• **DATA EXCERPTS**:
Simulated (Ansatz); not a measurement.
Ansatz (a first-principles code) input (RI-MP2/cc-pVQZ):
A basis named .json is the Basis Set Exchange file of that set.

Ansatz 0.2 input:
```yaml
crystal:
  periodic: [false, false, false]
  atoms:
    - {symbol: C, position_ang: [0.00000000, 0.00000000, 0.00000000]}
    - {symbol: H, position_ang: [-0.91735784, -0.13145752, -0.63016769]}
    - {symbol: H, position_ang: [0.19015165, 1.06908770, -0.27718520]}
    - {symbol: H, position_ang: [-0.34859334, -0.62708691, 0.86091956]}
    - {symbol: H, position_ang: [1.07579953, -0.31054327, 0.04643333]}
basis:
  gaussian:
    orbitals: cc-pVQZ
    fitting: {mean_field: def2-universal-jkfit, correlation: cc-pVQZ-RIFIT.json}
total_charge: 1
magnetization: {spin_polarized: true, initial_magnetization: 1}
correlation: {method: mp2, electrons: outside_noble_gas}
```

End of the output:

• **ACTION ITEM**: The full listing above is to be retyped exactly.

• **TASK SOLUTION**:
Simulated (Ansatz); not a measurement.
Ansatz (a first-principles code) input (RI-MP2/cc-pVQZ):
A basis named .json is the Basis Set Exchange file of that set.

Ansatz 0.2 input:
```yaml
crystal:
  periodic: [false, false, false]
  atoms:
    - {symbol: C, position_ang: [0.00000000, 0.00000000, 0.00000000]}
    - {symbol: H, position_ang: [-0.91735784, -0.13145752, -0.63016769]}
    - {symbol: H, position_ang: [0.19015165, 1.06908770, -0.27718520]}
    - {symbol: H, position_ang: [-0.34859334, -0.62708691, 0.86091956]}
    - {symbol: H, position_ang: [1.07579953, -0.31054327, 0.04643333]}
basis:
  gaussian:
    orbitals: cc-pVQZ
    fitting: {mean_field: def2-universal-jkfit, correlation: cc-pVQZ-RIFIT.json}
total_charge: 1
magnetization: {spin_polarized: true, initial_magnetization: 1}
correlation: {method: mp2, electrons: outside_noble_gas}
```

End of the output:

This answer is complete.